⁂
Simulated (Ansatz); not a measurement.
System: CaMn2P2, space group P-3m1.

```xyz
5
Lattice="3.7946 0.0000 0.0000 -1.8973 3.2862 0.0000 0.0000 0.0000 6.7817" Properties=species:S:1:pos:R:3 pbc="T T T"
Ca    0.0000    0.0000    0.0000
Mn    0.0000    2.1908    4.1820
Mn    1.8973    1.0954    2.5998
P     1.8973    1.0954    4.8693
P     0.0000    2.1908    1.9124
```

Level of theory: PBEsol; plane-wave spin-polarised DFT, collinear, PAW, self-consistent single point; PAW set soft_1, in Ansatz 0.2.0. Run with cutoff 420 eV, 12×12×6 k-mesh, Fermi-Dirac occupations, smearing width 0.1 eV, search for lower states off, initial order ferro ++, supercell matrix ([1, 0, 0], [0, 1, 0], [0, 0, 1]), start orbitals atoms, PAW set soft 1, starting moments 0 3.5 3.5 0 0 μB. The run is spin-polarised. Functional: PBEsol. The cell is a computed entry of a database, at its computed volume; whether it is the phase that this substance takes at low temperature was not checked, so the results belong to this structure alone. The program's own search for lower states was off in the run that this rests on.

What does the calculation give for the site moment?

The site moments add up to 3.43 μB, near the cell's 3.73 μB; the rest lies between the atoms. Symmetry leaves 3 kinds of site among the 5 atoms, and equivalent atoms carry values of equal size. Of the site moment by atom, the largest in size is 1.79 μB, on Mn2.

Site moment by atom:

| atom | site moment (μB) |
⁂

Assigned task: Each line above should be copied exactly, with no line missing.

Reply:
Simulated (Ansatz); not a measurement.
System: CaMn2P2, space group P-3m1.

```xyz
5
Lattice="3.7946 0.0000 0.0000 -1.8973 3.2862 0.0000 0.0000 0.0000 6.7817" Properties=species:S:1:pos:R:3 pbc="T T T"
Ca    0.0000    0.0000    0.0000
Mn    0.0000    2.1908    4.1820
Mn    1.8973    1.0954    2.5998
P     1.8973    1.0954    4.8693
P     0.0000    2.1908    1.9124
```

Level of theory: PBEsol; plane-wave spin-polarised DFT, collinear, PAW, self-consistent single point; PAW set soft_1, in Ansatz 0.2.0. Run with cutoff 420 eV, 12×12×6 k-mesh, Fermi-Dirac occupations, smearing width 0.1 eV, search for lower states off, initial order ferro ++, supercell matrix ([1, 0, 0], [0, 1, 0], [0, 0, 1]), start orbitals atoms, PAW set soft 1, starting moments 0 3.5 3.5 0 0 μB. The run is spin-polarised. Functional: PBEsol. The cell is a computed entry of a database, at its computed volume; whether it is the phase that this substance takes at low temperature was not checked, so the results belong to this structure alone. The program's own search for lower states was off in the run that this rests on.

What does the calculation give for the site moment?

The site moments add up to 3.43 μB, near the cell's 3.73 μB; the rest lies between the atoms. Symmetry leaves 3 kinds of site among the 5 atoms, and equivalent atoms carry values of equal size. Of the site moment by atom, the largest in size is 1.79 μB, on Mn2.

Site moment by atom:

| atom | site moment (μB) |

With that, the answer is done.